The entries should each be set down again precisely.

______

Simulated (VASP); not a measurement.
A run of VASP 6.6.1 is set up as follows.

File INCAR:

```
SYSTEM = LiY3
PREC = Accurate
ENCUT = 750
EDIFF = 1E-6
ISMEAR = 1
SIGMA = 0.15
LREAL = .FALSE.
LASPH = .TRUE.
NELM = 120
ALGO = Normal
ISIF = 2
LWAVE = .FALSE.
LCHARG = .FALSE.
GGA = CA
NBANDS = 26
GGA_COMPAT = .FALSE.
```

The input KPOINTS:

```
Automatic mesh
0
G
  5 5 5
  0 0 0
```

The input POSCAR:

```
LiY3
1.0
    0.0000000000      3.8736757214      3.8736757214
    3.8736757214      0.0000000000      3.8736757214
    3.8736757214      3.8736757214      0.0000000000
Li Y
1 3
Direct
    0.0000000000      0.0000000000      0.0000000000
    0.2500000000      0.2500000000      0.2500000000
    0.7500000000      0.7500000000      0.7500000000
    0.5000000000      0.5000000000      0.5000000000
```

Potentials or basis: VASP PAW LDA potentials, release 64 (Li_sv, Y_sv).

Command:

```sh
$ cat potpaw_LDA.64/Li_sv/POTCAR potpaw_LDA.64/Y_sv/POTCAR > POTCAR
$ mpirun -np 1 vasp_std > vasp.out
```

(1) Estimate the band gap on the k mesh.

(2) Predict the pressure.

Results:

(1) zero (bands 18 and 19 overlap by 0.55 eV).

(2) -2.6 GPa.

______

**Problem solution**
Simulated (VASP); not a measurement.
A run of VASP 6.6.1 is set up as follows.

File INCAR:

```
SYSTEM = LiY3
PREC = Accurate
ENCUT = 750
EDIFF = 1E-6
ISMEAR = 1
SIGMA = 0.15
LREAL = .FALSE.
LASPH = .TRUE.
NELM = 120
ALGO = Normal
ISIF = 2
LWAVE = .FALSE.
LCHARG = .FALSE.
GGA = CA
NBANDS = 26
GGA_COMPAT = .FALSE.
```

The input KPOINTS:

```
Automatic mesh
0
G
  5 5 5
  0 0 0
```

The input POSCAR:

```
LiY3
1.0
    0.0000000000      3.8736757214      3.8736757214
    3.8736757214      0.0000000000      3.8736757214
    3.8736757214      3.8736757214      0.0000000000
Li Y
1 3
Direct
    0.0000000000      0.0000000000      0.0000000000
    0.2500000000      0.2500000000      0.2500000000
    0.7500000000      0.7500000000      0.7500000000
    0.5000000000      0.5000000000      0.5000000000
```

Potentials or basis: VASP PAW LDA potentials, release 64 (Li_sv, Y_sv).

Command:

```sh
$ cat potpaw_LDA.64/Li_sv/POTCAR potpaw_LDA.64/Y_sv/POTCAR > POTCAR
$ mpirun -np 1 vasp_std > vasp.out
```

(1) Estimate the band gap on the k mesh.

(2) Predict the pressure.

Results:

(1) zero (bands 18 and 19 overlap by 0.55 eV).

(2) -2.6 GPa.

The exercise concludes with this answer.